• **WORK ORDER**: Copy the lines exactly. Begin at the first line of the data and stop after the line with "O6 (−0.56 e).".

= Beginning of Section =
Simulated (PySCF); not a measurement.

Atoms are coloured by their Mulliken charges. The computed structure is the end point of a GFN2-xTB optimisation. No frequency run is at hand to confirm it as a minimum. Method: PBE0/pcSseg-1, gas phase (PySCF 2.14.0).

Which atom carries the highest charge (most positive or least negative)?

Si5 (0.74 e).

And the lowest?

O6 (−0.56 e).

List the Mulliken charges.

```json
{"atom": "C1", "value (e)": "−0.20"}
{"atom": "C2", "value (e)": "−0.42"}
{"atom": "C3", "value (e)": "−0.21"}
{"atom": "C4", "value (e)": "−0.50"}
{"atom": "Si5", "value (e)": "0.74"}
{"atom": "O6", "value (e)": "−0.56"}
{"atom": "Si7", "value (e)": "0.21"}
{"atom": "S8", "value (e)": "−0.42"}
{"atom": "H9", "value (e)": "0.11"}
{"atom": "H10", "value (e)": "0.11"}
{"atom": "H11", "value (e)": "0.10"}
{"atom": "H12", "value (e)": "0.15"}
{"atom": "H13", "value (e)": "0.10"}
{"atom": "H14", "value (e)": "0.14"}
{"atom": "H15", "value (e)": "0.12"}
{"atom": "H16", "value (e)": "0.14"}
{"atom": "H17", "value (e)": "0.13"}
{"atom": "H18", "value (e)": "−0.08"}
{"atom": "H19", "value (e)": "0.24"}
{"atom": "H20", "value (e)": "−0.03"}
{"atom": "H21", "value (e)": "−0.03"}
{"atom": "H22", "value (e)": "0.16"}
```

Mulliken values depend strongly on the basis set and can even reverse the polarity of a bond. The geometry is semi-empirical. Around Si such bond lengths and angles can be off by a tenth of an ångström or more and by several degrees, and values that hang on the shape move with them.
= End of Section =

• **EXERCISE RESPONSE**:
Simulated (PySCF); not a measurement.

Atoms are coloured by their Mulliken charges. The computed structure is the end point of a GFN2-xTB optimisation. No frequency run is at hand to confirm it as a minimum. Method: PBE0/pcSseg-1, gas phase (PySCF 2.14.0).

Which atom carries the highest charge (most positive or least negative)?

Si5 (0.74 e).

And the lowest?

O6 (−0.56 e).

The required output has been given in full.